| Activity |
The lines needed are those from the start of the records through the line holding "Question: Is it stable, and against what?", each copied exactly.

***
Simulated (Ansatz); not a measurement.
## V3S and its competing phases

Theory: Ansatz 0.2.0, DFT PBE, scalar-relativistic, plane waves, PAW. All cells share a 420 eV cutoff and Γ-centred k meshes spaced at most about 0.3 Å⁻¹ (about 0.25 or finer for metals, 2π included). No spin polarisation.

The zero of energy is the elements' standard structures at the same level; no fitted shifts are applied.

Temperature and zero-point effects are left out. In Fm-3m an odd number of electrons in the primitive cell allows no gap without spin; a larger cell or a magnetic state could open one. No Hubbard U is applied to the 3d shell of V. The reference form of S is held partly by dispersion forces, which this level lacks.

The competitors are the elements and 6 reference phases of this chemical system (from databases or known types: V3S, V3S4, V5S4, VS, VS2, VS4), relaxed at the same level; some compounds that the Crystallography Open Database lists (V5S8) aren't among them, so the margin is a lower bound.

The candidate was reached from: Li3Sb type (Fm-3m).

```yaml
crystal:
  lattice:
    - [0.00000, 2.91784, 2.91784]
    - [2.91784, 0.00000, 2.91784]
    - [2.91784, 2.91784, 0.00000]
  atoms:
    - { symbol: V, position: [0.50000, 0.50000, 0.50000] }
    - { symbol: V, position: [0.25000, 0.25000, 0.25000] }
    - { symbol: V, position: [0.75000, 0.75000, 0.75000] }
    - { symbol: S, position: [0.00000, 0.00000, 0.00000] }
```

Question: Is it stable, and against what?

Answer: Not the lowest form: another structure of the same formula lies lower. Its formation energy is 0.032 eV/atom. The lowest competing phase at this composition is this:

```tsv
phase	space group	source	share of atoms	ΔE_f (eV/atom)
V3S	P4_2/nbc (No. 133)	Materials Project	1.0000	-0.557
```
***

| Problem solution |
Simulated (Ansatz); not a measurement.
## V3S and its competing phases

Theory: Ansatz 0.2.0, DFT PBE, scalar-relativistic, plane waves, PAW. All cells share a 420 eV cutoff and Γ-centred k meshes spaced at most about 0.3 Å⁻¹ (about 0.25 or finer for metals, 2π included). No spin polarisation.

The zero of energy is the elements' standard structures at the same level; no fitted shifts are applied.

Temperature and zero-point effects are left out. In Fm-3m an odd number of electrons in the primitive cell allows no gap without spin; a larger cell or a magnetic state could open one. No Hubbard U is applied to the 3d shell of V. The reference form of S is held partly by dispersion forces, which this level lacks.

The competitors are the elements and 6 reference phases of this chemical system (from databases or known types: V3S, V3S4, V5S4, VS, VS2, VS4), relaxed at the same level; some compounds that the Crystallography Open Database lists (V5S8) aren't among them, so the margin is a lower bound.

The candidate was reached from: Li3Sb type (Fm-3m).

```yaml
crystal:
  lattice:
    - [0.00000, 2.91784, 2.91784]
    - [2.91784, 0.00000, 2.91784]
    - [2.91784, 2.91784, 0.00000]
  atoms:
    - { symbol: V, position: [0.50000, 0.50000, 0.50000] }
    - { symbol: V, position: [0.25000, 0.25000, 0.25000] }
    - { symbol: V, position: [0.75000, 0.75000, 0.75000] }
    - { symbol: S, position: [0.00000, 0.00000, 0.00000] }
```

Question: Is it stable, and against what?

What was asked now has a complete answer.